• Material shown:
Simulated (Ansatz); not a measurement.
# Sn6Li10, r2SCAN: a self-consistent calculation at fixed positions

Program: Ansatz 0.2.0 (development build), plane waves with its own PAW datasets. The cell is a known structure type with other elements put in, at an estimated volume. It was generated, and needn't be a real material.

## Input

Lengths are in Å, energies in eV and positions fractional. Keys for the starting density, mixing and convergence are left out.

• Assigned task: Only certain lines are wanted. Please return exactly those from the top of the data through the line with "# Sn6Li10, r2SCAN: a".

• Problem solution:
Simulated (Ansatz); not a measurement.
# Sn6Li10, r2SCAN: a self-consistent calculation at fixed positions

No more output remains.